### REQUIRED ACTION
All records shown below should be given again, character for character.

### SUPPLIED MATERIAL
* * * * * * *

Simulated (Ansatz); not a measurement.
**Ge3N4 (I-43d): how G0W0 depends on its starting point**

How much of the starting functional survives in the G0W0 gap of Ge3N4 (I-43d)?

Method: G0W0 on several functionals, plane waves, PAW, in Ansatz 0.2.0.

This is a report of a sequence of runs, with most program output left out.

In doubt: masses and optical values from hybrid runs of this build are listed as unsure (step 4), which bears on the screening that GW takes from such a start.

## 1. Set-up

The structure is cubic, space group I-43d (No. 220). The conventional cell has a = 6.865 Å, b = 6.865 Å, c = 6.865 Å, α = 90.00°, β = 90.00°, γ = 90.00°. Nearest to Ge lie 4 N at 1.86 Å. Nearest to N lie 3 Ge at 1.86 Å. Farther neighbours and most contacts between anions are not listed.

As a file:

* * * * * * *

### PROBLEM SOLUTION
Simulated (Ansatz); not a measurement.
**Ge3N4 (I-43d): how G0W0 depends on its starting point**

How much of the starting functional survives in the G0W0 gap of Ge3N4 (I-43d)?

Method: G0W0 on several functionals, plane waves, PAW, in Ansatz 0.2.0.

This is a report of a sequence of runs, with most program output left out.

In doubt: masses and optical values from hybrid runs of this build are listed as unsure (step 4), which bears on the screening that GW takes from such a start.

## 1. Set-up

The structure is cubic, space group I-43d (No. 220). The conventional cell has a = 6.865 Å, b = 6.865 Å, c = 6.865 Å, α = 90.00°, β = 90.00°, γ = 90.00°. Nearest to Ge lie 4 N at 1.86 Å. Nearest to N lie 3 Ge at 1.86 Å. Farther neighbours and most contacts between anions are not listed.

As a file:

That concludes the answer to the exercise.